WORK ORDER | I'd like an exact copy of every line from the start of the entries below through the line containing "-0.84 | 0.288 |", please.

GIVEN DATA |
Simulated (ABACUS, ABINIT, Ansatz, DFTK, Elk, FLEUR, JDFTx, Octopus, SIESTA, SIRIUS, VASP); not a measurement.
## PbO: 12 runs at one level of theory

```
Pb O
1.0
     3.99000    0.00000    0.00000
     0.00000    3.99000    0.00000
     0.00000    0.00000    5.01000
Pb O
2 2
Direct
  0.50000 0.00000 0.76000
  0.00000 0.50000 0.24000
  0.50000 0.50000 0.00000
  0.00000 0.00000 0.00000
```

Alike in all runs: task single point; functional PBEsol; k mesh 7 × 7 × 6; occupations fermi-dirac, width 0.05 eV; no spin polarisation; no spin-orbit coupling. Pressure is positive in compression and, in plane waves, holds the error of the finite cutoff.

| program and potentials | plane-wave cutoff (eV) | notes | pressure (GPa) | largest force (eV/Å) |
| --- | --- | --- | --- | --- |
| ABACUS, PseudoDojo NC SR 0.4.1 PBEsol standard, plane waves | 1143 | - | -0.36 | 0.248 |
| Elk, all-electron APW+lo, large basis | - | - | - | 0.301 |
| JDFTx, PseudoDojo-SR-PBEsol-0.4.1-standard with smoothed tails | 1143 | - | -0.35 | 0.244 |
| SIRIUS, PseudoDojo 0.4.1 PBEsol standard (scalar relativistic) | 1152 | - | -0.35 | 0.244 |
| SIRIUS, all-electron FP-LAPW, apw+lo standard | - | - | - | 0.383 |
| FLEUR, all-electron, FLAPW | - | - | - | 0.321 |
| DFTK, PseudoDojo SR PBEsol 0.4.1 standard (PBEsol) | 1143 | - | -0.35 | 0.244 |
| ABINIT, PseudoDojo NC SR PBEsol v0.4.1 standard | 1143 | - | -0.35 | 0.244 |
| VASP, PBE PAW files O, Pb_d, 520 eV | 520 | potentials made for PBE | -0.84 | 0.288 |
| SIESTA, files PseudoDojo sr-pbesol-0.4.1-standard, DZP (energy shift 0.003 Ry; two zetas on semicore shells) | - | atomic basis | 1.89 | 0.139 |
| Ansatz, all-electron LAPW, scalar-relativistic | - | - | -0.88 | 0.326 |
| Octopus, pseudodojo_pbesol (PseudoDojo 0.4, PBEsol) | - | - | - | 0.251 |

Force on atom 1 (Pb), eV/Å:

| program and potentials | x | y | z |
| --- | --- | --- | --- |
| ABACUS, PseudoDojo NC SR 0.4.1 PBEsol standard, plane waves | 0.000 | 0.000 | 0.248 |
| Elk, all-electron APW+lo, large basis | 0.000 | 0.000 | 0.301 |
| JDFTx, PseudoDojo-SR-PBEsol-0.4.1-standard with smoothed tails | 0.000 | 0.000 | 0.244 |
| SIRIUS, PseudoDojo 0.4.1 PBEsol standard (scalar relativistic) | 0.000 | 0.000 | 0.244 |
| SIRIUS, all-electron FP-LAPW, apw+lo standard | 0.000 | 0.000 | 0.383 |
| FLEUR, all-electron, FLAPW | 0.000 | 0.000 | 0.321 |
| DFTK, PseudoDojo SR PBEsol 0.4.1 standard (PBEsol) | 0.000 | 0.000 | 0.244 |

TASK RESULT |
Simulated (ABACUS, ABINIT, Ansatz, DFTK, Elk, FLEUR, JDFTx, Octopus, SIESTA, SIRIUS, VASP); not a measurement.
## PbO: 12 runs at one level of theory

```
Pb O
1.0
     3.99000    0.00000    0.00000
     0.00000    3.99000    0.00000
     0.00000    0.00000    5.01000
Pb O
2 2
Direct
  0.50000 0.00000 0.76000
  0.00000 0.50000 0.24000
  0.50000 0.50000 0.00000
  0.00000 0.00000 0.00000
```

Alike in all runs: task single point; functional PBEsol; k mesh 7 × 7 × 6; occupations fermi-dirac, width 0.05 eV; no spin polarisation; no spin-orbit coupling. Pressure is positive in compression and, in plane waves, holds the error of the finite cutoff.

| program and potentials | plane-wave cutoff (eV) | notes | pressure (GPa) | largest force (eV/Å) |
| --- | --- | --- | --- | --- |
| ABACUS, PseudoDojo NC SR 0.4.1 PBEsol standard, plane waves | 1143 | - | -0.36 | 0.248 |
| Elk, all-electron APW+lo, large basis | - | - | - | 0.301 |
| JDFTx, PseudoDojo-SR-PBEsol-0.4.1-standard with smoothed tails | 1143 | - | -0.35 | 0.244 |
| SIRIUS, PseudoDojo 0.4.1 PBEsol standard (scalar relativistic) | 1152 | - | -0.35 | 0.244 |
| SIRIUS, all-electron FP-LAPW, apw+lo standard | - | - | - | 0.383 |
| FLEUR, all-electron, FLAPW | - | - | - | 0.321 |
| DFTK, PseudoDojo SR PBEsol 0.4.1 standard (PBEsol) | 1143 | - | -0.35 | 0.244 |
| ABINIT, PseudoDojo NC SR PBEsol v0.4.1 standard | 1143 | - | -0.35 | 0.244 |
| VASP, PBE PAW files O, Pb_d, 520 eV | 520 | potentials made for PBE | -0.84 | 0.288 |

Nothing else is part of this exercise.